· · · · ·
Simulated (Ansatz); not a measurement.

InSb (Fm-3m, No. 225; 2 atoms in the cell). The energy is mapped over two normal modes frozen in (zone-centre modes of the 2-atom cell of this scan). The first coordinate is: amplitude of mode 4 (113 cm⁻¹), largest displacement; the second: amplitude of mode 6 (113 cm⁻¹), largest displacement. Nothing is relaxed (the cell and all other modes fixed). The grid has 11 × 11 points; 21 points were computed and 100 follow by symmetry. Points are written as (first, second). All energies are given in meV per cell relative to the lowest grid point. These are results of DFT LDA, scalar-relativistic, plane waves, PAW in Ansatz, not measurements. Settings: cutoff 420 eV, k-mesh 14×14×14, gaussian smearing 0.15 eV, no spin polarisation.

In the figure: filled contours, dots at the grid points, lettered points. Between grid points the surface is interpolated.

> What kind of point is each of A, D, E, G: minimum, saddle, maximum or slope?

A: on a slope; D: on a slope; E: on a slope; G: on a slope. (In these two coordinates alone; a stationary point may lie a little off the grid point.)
· · · · ·

● **WORK ITEM**: The entries above need to be transcribed with no differences at all.

● **YOUR RESPONSE**:
Simulated (Ansatz); not a measurement.

InSb (Fm-3m, No. 225; 2 atoms in the cell). The energy is mapped over two normal modes frozen in (zone-centre modes of the 2-atom cell of this scan). The first coordinate is: amplitude of mode 4 (113 cm⁻¹), largest displacement; the second: amplitude of mode 6 (113 cm⁻¹), largest displacement. Nothing is relaxed (the cell and all other modes fixed). The grid has 11 × 11 points; 21 points were computed and 100 follow by symmetry. Points are written as (first, second). All energies are given in meV per cell relative to the lowest grid point. These are results of DFT LDA, scalar-relativistic, plane waves, PAW in Ansatz, not measurements. Settings: cutoff 420 eV, k-mesh 14×14×14, gaussian smearing 0.15 eV, no spin polarisation.

In the figure: filled contours, dots at the grid points, lettered points. Between grid points the surface is interpolated.

> What kind of point is each of A, D, E, G: minimum, saddle, maximum or slope?

A: on a slope; D: on a slope; E: on a slope; G: on a slope. (In these two coordinates alone; a stationary point may lie a little off the grid point.)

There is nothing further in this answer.